********************
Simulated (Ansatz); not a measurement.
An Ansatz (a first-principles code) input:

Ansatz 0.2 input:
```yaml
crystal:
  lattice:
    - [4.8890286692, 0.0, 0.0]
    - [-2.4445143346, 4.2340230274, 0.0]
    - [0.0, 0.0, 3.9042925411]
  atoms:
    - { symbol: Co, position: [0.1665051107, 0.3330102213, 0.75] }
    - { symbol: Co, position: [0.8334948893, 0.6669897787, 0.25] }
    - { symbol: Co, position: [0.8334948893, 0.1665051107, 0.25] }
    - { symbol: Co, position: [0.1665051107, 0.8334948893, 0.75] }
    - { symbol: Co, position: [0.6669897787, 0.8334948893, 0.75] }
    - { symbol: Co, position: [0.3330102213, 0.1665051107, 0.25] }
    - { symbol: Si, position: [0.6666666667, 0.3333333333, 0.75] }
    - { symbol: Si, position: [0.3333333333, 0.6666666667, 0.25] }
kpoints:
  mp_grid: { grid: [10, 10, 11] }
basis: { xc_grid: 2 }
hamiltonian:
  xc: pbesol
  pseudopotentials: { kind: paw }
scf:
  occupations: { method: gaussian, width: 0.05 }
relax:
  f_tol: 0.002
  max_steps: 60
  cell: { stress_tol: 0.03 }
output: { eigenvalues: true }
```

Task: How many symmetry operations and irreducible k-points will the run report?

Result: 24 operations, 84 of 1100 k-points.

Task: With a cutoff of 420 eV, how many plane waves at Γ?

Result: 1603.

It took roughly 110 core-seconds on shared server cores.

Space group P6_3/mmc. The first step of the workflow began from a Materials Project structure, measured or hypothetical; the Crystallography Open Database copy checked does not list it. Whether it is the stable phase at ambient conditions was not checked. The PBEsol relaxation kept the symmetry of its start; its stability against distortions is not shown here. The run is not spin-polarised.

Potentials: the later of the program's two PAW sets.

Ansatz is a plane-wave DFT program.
********************

# [Requirement]
Each line in the listing above from the one containing "Result: 24 operations, 84 of 1100 k-points." through the one containing "Potentials: the later" should be repeated exactly, and no other line.

# [Answer box]
Result: 24 operations, 84 of 1100 k-points.

Task: With a cutoff of 420 eV, how many plane waves at Γ?

Result: 1603.

It took roughly 110 core-seconds on shared server cores.

Space group P6_3/mmc. The first step of the workflow began from a Materials Project structure, measured or hypothetical; the Crystallography Open Database copy checked does not list it. Whether it is the stable phase at ambient conditions was not checked. The PBEsol relaxation kept the symmetry of its start; its stability against distortions is not shown here. The run is not spin-polarised.

Potentials: the later of the program's two PAW sets.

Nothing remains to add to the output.